TASK ITEM =
Keeping every word in place, write out the entries that come next.

= Beginning of Section =

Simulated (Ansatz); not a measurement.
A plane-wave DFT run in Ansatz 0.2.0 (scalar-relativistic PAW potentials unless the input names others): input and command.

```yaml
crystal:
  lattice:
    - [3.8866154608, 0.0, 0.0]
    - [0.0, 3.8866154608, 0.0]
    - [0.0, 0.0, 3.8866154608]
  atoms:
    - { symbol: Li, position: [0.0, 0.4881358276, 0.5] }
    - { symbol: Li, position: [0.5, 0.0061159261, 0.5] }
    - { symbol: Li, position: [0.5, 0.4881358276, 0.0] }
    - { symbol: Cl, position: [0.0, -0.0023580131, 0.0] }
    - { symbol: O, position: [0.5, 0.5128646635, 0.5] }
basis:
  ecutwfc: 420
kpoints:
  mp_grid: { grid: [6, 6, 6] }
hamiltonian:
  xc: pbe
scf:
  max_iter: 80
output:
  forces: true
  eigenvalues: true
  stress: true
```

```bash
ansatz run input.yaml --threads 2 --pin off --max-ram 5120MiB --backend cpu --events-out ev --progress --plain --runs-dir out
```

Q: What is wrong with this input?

= End of Section =

EXERCISE SOLUTION =
Simulated (Ansatz); not a measurement.
A plane-wave DFT run in Ansatz 0.2.0 (scalar-relativistic PAW potentials unless the input names others): input and command.

```yaml
crystal:
  lattice:
    - [3.8866154608, 0.0, 0.0]
    - [0.0, 3.8866154608, 0.0]
    - [0.0, 0.0, 3.8866154608]
  atoms:
    - { symbol: Li, position: [0.0, 0.4881358276, 0.5] }
    - { symbol: Li, position: [0.5, 0.0061159261, 0.5] }
    - { symbol: Li, position: [0.5, 0.4881358276, 0.0] }
    - { symbol: Cl, position: [0.0, -0.0023580131, 0.0] }
    - { symbol: O, position: [0.5, 0.5128646635, 0.5] }
basis:
  ecutwfc: 420
kpoints:
  mp_grid: { grid: [6, 6, 6] }
hamiltonian:
  xc: pbe
scf:
  max_iter: 80
output:
  forces: true
  eigenvalues: true
  stress: true
```

```bash
ansatz run input.yaml --threads 2 --pin off --max-ram 5120MiB --backend cpu --events-out ev --progress --plain --runs-dir out
```

Q: What is wrong with this input?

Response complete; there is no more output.